-- EXTRACTED INFORMATION follows --

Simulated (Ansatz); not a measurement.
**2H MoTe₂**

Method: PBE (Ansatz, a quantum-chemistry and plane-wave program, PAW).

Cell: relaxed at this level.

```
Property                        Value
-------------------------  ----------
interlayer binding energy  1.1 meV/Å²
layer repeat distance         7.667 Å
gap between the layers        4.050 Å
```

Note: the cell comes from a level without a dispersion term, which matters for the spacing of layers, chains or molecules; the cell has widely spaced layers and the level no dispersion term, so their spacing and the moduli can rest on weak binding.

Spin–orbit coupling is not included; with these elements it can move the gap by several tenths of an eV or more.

-- EXTRACTED INFORMATION concluded --

REQUIREMENT: Print all of the data exactly as it stands above.

WORKED SOLUTION:
Simulated (Ansatz); not a measurement.
**2H MoTe₂**

Method: PBE (Ansatz, a quantum-chemistry and plane-wave program, PAW).

Cell: relaxed at this level.

```
Property                        Value
-------------------------  ----------
interlayer binding energy  1.1 meV/Å²
layer repeat distance         7.667 Å
gap between the layers        4.050 Å
```

Note: the cell comes from a level without a dispersion term, which matters for the spacing of layers, chains or molecules; the cell has widely spaced layers and the level no dispersion term, so their spacing and the moduli can rest on weak binding.

Spin–orbit coupling is not included; with these elements it can move the gap by several tenths of an eV or more.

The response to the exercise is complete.